▼
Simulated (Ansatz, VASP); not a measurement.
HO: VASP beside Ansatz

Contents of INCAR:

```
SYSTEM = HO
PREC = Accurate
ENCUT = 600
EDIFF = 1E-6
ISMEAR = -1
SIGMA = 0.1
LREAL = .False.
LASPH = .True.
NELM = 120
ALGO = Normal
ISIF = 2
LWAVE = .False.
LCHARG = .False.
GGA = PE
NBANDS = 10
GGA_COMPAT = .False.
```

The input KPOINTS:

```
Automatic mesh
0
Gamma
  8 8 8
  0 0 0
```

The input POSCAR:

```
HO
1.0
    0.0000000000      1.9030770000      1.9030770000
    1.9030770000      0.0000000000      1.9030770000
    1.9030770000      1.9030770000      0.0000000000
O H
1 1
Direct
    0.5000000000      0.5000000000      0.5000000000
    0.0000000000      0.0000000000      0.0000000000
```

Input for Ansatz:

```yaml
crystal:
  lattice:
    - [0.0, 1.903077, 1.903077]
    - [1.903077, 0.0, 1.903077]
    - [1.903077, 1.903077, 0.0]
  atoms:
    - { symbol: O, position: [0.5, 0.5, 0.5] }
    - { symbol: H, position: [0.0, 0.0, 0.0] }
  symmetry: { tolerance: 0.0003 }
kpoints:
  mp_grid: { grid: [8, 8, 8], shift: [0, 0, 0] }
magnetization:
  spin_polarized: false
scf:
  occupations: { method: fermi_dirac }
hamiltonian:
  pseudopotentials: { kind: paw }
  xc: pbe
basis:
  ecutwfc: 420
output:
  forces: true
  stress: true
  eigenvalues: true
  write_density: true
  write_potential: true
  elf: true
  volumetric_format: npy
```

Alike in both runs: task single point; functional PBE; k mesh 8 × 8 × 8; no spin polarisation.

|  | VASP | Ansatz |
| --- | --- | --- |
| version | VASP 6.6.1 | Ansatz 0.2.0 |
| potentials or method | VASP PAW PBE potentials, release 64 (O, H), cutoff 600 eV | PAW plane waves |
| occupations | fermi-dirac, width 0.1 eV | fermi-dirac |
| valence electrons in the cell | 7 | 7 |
▲

If a line falls between the first line of the records and the line containing "Ansatz 0.2.0 |", inclusive, repeat it exactly; leave out all others.

Simulated (Ansatz, VASP); not a measurement.
HO: VASP beside Ansatz

Contents of INCAR:

```
SYSTEM = HO
PREC = Accurate
ENCUT = 600
EDIFF = 1E-6
ISMEAR = -1
SIGMA = 0.1
LREAL = .False.
LASPH = .True.
NELM = 120
ALGO = Normal
ISIF = 2
LWAVE = .False.
LCHARG = .False.
GGA = PE
NBANDS = 10
GGA_COMPAT = .False.
```

The input KPOINTS:

```
Automatic mesh
0
Gamma
  8 8 8
  0 0 0
```

The input POSCAR:

```
HO
1.0
    0.0000000000      1.9030770000      1.9030770000
    1.9030770000      0.0000000000      1.9030770000
    1.9030770000      1.9030770000      0.0000000000
O H
1 1
Direct
    0.5000000000      0.5000000000      0.5000000000
    0.0000000000      0.0000000000      0.0000000000
```

Input for Ansatz:

```yaml
crystal:
  lattice:
    - [0.0, 1.903077, 1.903077]
    - [1.903077, 0.0, 1.903077]
    - [1.903077, 1.903077, 0.0]
  atoms:
    - { symbol: O, position: [0.5, 0.5, 0.5] }
    - { symbol: H, position: [0.0, 0.0, 0.0] }
  symmetry: { tolerance: 0.0003 }
kpoints:
  mp_grid: { grid: [8, 8, 8], shift: [0, 0, 0] }
magnetization:
  spin_polarized: false
scf:
  occupations: { method: fermi_dirac }
hamiltonian:
  pseudopotentials: { kind: paw }
  xc: pbe
basis:
  ecutwfc: 420
output:
  forces: true
  stress: true
  eigenvalues: true
  write_density: true
  write_potential: true
  elf: true
  volumetric_format: npy
```

Alike in both runs: task single point; functional PBE; k mesh 8 × 8 × 8; no spin polarisation.

|  | VASP | Ansatz |
| --- | --- | --- |
| version | VASP 6.6.1 | Ansatz 0.2.0 |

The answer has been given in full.